● **Assignment**: Whatever appears in the data below, copy it exactly.

● **Data for analysis**:
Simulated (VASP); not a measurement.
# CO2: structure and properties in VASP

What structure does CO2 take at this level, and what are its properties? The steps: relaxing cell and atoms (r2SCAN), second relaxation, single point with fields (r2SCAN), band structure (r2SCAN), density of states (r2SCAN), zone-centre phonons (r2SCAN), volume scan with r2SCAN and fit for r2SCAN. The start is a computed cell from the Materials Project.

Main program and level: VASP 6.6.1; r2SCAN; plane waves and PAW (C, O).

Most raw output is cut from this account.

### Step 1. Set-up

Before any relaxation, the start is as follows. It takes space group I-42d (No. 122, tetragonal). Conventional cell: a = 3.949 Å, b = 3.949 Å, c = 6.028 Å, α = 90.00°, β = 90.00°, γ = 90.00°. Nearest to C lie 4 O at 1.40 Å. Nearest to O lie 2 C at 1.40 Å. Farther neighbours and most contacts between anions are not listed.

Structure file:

● **Written response**:
Simulated (VASP); not a measurement.
# CO2: structure and properties in VASP

What structure does CO2 take at this level, and what are its properties? The steps: relaxing cell and atoms (r2SCAN), second relaxation, single point with fields (r2SCAN), band structure (r2SCAN), density of states (r2SCAN), zone-centre phonons (r2SCAN), volume scan with r2SCAN and fit for r2SCAN. The start is a computed cell from the Materials Project.

Main program and level: VASP 6.6.1; r2SCAN; plane waves and PAW (C, O).

Most raw output is cut from this account.

### Step 1. Set-up

Before any relaxation, the start is as follows. It takes space group I-42d (No. 122, tetragonal). Conventional cell: a = 3.949 Å, b = 3.949 Å, c = 6.028 Å, α = 90.00°, β = 90.00°, γ = 90.00°. Nearest to C lie 4 O at 1.40 Å. Nearest to O lie 2 C at 1.40 Å. Farther neighbours and most contacts between anions are not listed.

Structure file:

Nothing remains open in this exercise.